WORK TASK: Write out exactly the lines of the entries below, from the first through the line containing "direction | d²E/dk² |", and nothing beyond them.

RECORDED INFORMATION:
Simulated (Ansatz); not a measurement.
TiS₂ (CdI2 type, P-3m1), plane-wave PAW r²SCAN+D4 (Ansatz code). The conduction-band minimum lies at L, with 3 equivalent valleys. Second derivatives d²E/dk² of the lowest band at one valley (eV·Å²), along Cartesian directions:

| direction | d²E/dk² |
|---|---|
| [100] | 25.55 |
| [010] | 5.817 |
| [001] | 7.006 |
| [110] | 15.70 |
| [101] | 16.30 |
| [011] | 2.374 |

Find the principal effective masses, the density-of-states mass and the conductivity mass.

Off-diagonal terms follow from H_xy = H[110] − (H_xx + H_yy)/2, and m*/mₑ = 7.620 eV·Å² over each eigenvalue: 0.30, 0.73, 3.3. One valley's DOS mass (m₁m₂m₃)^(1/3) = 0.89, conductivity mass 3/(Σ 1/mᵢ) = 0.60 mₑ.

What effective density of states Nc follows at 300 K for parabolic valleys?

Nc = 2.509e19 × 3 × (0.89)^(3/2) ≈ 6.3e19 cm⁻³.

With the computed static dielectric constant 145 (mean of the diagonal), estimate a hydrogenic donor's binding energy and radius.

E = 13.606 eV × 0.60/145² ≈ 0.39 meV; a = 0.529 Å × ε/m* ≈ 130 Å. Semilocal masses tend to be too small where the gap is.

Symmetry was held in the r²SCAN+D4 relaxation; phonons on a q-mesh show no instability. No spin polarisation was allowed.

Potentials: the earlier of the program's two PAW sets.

RESPONSE AREA:
Simulated (Ansatz); not a measurement.
TiS₂ (CdI2 type, P-3m1), plane-wave PAW r²SCAN+D4 (Ansatz code). The conduction-band minimum lies at L, with 3 equivalent valleys. Second derivatives d²E/dk² of the lowest band at one valley (eV·Å²), along Cartesian directions:

| direction | d²E/dk² |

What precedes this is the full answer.